### Assigned task:
Whatever appears in the listing, return all of it exactly.

### Information given ###
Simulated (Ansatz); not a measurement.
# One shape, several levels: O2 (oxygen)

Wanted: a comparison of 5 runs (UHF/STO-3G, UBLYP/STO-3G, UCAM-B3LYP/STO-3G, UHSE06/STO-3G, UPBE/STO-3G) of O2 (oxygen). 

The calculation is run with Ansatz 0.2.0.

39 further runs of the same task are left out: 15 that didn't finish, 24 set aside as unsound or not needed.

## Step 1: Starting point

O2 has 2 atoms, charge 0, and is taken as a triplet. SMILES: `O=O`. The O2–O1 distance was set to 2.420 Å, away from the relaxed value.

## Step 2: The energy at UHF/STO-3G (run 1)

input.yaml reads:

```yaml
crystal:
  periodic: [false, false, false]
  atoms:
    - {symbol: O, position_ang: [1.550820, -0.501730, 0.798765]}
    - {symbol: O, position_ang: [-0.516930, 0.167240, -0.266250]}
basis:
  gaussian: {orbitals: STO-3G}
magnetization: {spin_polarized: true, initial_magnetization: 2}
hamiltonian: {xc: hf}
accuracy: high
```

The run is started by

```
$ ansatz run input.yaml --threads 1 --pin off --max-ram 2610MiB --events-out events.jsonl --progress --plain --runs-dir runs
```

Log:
###

### Answer box:
Simulated (Ansatz); not a measurement.
# One shape, several levels: O2 (oxygen)

Wanted: a comparison of 5 runs (UHF/STO-3G, UBLYP/STO-3G, UCAM-B3LYP/STO-3G, UHSE06/STO-3G, UPBE/STO-3G) of O2 (oxygen). 

The calculation is run with Ansatz 0.2.0.

39 further runs of the same task are left out: 15 that didn't finish, 24 set aside as unsound or not needed.

## Step 1: Starting point

O2 has 2 atoms, charge 0, and is taken as a triplet. SMILES: `O=O`. The O2–O1 distance was set to 2.420 Å, away from the relaxed value.

## Step 2: The energy at UHF/STO-3G (run 1)

input.yaml reads:

```yaml
crystal:
  periodic: [false, false, false]
  atoms:
    - {symbol: O, position_ang: [1.550820, -0.501730, 0.798765]}
    - {symbol: O, position_ang: [-0.516930, 0.167240, -0.266250]}
basis:
  gaussian: {orbitals: STO-3G}
magnetization: {spin_polarized: true, initial_magnetization: 2}
hamiltonian: {xc: hf}
accuracy: high
```

The run is started by

```
$ ansatz run input.yaml --threads 1 --pin off --max-ram 2610MiB --events-out events.jsonl --progress --plain --runs-dir runs
```

Log:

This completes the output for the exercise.